***** Record excerpts *****
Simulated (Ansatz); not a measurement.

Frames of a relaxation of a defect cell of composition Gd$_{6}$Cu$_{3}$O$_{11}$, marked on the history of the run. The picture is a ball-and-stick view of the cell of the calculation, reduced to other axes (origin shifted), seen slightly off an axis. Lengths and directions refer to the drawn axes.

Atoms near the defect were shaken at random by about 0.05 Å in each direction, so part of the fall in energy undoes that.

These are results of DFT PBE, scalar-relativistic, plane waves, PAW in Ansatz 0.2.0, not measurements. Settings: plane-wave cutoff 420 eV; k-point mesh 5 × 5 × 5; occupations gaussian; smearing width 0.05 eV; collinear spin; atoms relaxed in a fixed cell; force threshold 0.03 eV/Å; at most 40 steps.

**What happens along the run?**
*****

=== Action item ===
Copy the lines above, please. Keep them exact.

=== Answer box ===
Simulated (Ansatz); not a measurement.

Frames of a relaxation of a defect cell of composition Gd$_{6}$Cu$_{3}$O$_{11}$, marked on the history of the run. The picture is a ball-and-stick view of the cell of the calculation, reduced to other axes (origin shifted), seen slightly off an axis. Lengths and directions refer to the drawn axes.

Atoms near the defect were shaken at random by about 0.05 Å in each direction, so part of the fall in energy undoes that.

These are results of DFT PBE, scalar-relativistic, plane waves, PAW in Ansatz 0.2.0, not measurements. Settings: plane-wave cutoff 420 eV; k-point mesh 5 × 5 × 5; occupations gaussian; smearing width 0.05 eV; collinear spin; atoms relaxed in a fixed cell; force threshold 0.03 eV/Å; at most 40 steps.

**What happens along the run?**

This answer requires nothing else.